# [Dataset]
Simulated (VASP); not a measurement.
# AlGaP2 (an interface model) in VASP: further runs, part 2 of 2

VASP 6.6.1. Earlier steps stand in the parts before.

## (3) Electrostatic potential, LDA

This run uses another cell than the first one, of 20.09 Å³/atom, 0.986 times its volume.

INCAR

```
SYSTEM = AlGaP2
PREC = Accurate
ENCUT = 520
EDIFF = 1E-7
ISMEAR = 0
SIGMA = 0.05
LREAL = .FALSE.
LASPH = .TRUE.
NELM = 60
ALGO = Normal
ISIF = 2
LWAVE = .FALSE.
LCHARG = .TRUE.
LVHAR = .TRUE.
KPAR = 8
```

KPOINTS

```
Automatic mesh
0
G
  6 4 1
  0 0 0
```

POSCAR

# [Work task]
Each entry above should be restated exactly as supplied.

# [Response box]
Simulated (VASP); not a measurement.
# AlGaP2 (an interface model) in VASP: further runs, part 2 of 2

VASP 6.6.1. Earlier steps stand in the parts before.

## (3) Electrostatic potential, LDA

This run uses another cell than the first one, of 20.09 Å³/atom, 0.986 times its volume.

INCAR

```
SYSTEM = AlGaP2
PREC = Accurate
ENCUT = 520
EDIFF = 1E-7
ISMEAR = 0
SIGMA = 0.05
LREAL = .FALSE.
LASPH = .TRUE.
NELM = 60
ALGO = Normal
ISIF = 2
LWAVE = .FALSE.
LCHARG = .TRUE.
LVHAR = .TRUE.
KPAR = 8
```

KPOINTS

```
Automatic mesh
0
G
  6 4 1
  0 0 0
```

POSCAR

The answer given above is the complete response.